Extracted data —
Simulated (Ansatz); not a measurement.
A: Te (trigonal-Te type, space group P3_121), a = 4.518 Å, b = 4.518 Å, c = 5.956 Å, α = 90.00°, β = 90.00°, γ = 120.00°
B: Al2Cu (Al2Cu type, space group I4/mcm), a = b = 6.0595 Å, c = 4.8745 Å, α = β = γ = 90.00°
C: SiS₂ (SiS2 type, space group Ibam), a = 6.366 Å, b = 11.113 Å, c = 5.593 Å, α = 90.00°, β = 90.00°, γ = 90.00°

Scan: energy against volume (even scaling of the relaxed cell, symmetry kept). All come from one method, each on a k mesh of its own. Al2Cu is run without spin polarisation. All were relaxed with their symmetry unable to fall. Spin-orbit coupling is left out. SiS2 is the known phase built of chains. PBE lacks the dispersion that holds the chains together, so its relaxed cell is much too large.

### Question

Required action — Every entry above should be given again exactly as shown.

Expected answer —
Simulated (Ansatz); not a measurement.
A: Te (trigonal-Te type, space group P3_121), a = 4.518 Å, b = 4.518 Å, c = 5.956 Å, α = 90.00°, β = 90.00°, γ = 120.00°
B: Al2Cu (Al2Cu type, space group I4/mcm), a = b = 6.0595 Å, c = 4.8745 Å, α = β = γ = 90.00°
C: SiS₂ (SiS2 type, space group Ibam), a = 6.366 Å, b = 11.113 Å, c = 5.593 Å, α = 90.00°, β = 90.00°, γ = 90.00°

Scan: energy against volume (even scaling of the relaxed cell, symmetry kept). All come from one method, each on a k mesh of its own. Al2Cu is run without spin polarisation. All were relaxed with their symmetry unable to fall. Spin-orbit coupling is left out. SiS2 is the known phase built of chains. PBE lacks the dispersion that holds the chains together, so its relaxed cell is much too large.

### Question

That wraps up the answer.